**DATA LISTING:**
•••••
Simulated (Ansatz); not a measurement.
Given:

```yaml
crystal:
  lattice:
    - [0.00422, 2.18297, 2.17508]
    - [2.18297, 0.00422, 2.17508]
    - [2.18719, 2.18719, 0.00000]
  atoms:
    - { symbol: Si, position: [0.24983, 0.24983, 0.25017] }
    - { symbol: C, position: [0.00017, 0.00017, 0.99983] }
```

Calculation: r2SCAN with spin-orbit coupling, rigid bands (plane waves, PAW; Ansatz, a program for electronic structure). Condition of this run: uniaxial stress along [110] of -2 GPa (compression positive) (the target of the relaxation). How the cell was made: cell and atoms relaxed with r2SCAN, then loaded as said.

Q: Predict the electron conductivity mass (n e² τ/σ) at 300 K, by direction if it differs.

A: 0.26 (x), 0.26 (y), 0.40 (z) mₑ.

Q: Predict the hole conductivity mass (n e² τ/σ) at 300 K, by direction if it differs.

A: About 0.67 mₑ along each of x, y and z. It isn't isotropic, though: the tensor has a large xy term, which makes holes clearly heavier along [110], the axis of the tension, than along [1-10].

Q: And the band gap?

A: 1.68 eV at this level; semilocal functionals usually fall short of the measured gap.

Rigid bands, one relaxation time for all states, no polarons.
•••••

**REQUIRED ACTION:**
Going back over the entries above, copy word for word every line from the one that has "A: 0.26 (x), 0.26 (y), 0.40 (z) mₑ." on through the one that has "A: 1.68 eV at".

**EXERCISE SOLUTION:**
A: 0.26 (x), 0.26 (y), 0.40 (z) mₑ.

Q: Predict the hole conductivity mass (n e² τ/σ) at 300 K, by direction if it differs.

A: About 0.67 mₑ along each of x, y and z. It isn't isotropic, though: the tensor has a large xy term, which makes holes clearly heavier along [110], the axis of the tension, than along [1-10].

Q: And the band gap?

A: 1.68 eV at this level; semilocal functionals usually fall short of the measured gap.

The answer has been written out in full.